• Work instruction:
Set down all the data again. Change nothing.

☆ ☆ ☆

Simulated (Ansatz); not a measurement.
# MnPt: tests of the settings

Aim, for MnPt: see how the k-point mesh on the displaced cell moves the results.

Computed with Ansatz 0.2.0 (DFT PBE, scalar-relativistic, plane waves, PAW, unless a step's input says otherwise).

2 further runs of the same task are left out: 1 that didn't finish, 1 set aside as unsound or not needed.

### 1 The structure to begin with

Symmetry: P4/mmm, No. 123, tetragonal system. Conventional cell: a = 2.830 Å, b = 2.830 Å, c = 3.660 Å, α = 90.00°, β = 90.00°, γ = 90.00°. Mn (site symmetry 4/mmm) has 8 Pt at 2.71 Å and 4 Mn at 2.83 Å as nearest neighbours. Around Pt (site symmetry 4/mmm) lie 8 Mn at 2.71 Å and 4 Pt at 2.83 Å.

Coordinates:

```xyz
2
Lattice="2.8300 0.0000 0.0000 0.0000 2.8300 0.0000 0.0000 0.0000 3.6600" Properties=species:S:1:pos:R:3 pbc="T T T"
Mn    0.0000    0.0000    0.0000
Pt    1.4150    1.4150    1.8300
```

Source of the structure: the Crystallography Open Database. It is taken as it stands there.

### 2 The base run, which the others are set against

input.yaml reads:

☆ ☆ ☆

• Exercise response:
Simulated (Ansatz); not a measurement.
# MnPt: tests of the settings

Aim, for MnPt: see how the k-point mesh on the displaced cell moves the results.

Computed with Ansatz 0.2.0 (DFT PBE, scalar-relativistic, plane waves, PAW, unless a step's input says otherwise).

2 further runs of the same task are left out: 1 that didn't finish, 1 set aside as unsound or not needed.

### 1 The structure to begin with

Symmetry: P4/mmm, No. 123, tetragonal system. Conventional cell: a = 2.830 Å, b = 2.830 Å, c = 3.660 Å, α = 90.00°, β = 90.00°, γ = 90.00°. Mn (site symmetry 4/mmm) has 8 Pt at 2.71 Å and 4 Mn at 2.83 Å as nearest neighbours. Around Pt (site symmetry 4/mmm) lie 8 Mn at 2.71 Å and 4 Pt at 2.83 Å.

Coordinates:

```xyz
2
Lattice="2.8300 0.0000 0.0000 0.0000 2.8300 0.0000 0.0000 0.0000 3.6600" Properties=species:S:1:pos:R:3 pbc="T T T"
Mn    0.0000    0.0000    0.0000
Pt    1.4150    1.4150    1.8300
```

Source of the structure: the Crystallography Open Database. It is taken as it stands there.

### 2 The base run, which the others are set against

input.yaml reads:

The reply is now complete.